#### Available data ####
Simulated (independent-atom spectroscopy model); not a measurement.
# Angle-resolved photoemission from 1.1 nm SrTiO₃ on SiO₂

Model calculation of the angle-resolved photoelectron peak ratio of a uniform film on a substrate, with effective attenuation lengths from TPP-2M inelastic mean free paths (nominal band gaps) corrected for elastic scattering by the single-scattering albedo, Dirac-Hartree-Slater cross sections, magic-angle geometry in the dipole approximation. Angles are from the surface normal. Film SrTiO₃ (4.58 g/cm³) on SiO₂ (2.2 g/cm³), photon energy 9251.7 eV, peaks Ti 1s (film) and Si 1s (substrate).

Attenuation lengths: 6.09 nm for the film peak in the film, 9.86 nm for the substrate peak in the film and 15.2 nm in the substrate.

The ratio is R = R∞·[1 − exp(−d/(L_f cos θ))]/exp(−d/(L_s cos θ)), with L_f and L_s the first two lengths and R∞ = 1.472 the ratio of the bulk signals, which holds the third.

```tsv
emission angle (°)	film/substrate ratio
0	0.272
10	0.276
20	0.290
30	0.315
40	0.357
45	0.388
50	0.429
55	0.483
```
####

Work order » Please give an exact copy of the entries above, from the line with "# Angle-resolved photoemission" down to the line with "Attenuation lengths: 6.09", inclusive, and nothing else.

Exercise solution »
# Angle-resolved photoemission from 1.1 nm SrTiO₃ on SiO₂

Model calculation of the angle-resolved photoelectron peak ratio of a uniform film on a substrate, with effective attenuation lengths from TPP-2M inelastic mean free paths (nominal band gaps) corrected for elastic scattering by the single-scattering albedo, Dirac-Hartree-Slater cross sections, magic-angle geometry in the dipole approximation. Angles are from the surface normal. Film SrTiO₃ (4.58 g/cm³) on SiO₂ (2.2 g/cm³), photon energy 9251.7 eV, peaks Ti 1s (film) and Si 1s (substrate).

Attenuation lengths: 6.09 nm for the film peak in the film, 9.86 nm for the substrate peak in the film and 15.2 nm in the substrate.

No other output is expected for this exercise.